== LISTED RECORDS ==

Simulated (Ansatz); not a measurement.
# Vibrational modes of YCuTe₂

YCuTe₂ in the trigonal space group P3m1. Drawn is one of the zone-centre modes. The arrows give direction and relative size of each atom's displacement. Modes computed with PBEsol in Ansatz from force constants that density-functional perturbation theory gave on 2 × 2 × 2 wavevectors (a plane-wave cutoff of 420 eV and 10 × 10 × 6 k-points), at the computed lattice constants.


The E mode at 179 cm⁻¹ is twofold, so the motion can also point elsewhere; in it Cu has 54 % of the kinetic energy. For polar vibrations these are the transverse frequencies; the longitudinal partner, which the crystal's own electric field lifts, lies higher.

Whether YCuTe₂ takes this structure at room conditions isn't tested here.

===

* [TASK ITEM]:
Copy only this part of the entries above: the line with "# Vibrational modes of YCuTe₂", the line with "The E mode at", and the lines between, all exactly as written.

* [RESULT]:
# Vibrational modes of YCuTe₂

YCuTe₂ in the trigonal space group P3m1. Drawn is one of the zone-centre modes. The arrows give direction and relative size of each atom's displacement. Modes computed with PBEsol in Ansatz from force constants that density-functional perturbation theory gave on 2 × 2 × 2 wavevectors (a plane-wave cutoff of 420 eV and 10 × 10 × 6 k-points), at the computed lattice constants.


The E mode at 179 cm⁻¹ is twofold, so the motion can also point elsewhere; in it Cu has 54 % of the kinetic energy. For polar vibrations these are the transverse frequencies; the longitudinal partner, which the crystal's own electric field lifts, lies higher.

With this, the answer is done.